ACTION ITEM — The output should match the data below line for line.

+ + + + +

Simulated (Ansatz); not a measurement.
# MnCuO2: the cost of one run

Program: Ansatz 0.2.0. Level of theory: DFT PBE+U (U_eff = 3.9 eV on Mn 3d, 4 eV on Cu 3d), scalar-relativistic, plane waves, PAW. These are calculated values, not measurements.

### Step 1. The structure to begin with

+ + + + +

TASK OUTPUT —
Simulated (Ansatz); not a measurement.
# MnCuO2: the cost of one run

Program: Ansatz 0.2.0. Level of theory: DFT PBE+U (U_eff = 3.9 eV on Mn 3d, 4 eV on Cu 3d), scalar-relativistic, plane waves, PAW. These are calculated values, not measurements.

### Step 1. The structure to begin with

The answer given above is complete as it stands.